WORK ORDER: Leaving nothing out, set down all the data exactly.

EXTRACTED ENTRIES:
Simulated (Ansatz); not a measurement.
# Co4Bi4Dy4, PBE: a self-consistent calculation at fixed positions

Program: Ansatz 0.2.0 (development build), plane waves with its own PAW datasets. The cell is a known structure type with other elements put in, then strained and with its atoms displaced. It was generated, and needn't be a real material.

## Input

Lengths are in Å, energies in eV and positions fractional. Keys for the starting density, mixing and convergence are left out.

EXERCISE RESPONSE:
Simulated (Ansatz); not a measurement.
# Co4Bi4Dy4, PBE: a self-consistent calculation at fixed positions

Program: Ansatz 0.2.0 (development build), plane waves with its own PAW datasets. The cell is a known structure type with other elements put in, then strained and with its atoms displaced. It was generated, and needn't be a real material.

## Input

Lengths are in Å, energies in eV and positions fractional. Keys for the starting density, mixing and convergence are left out.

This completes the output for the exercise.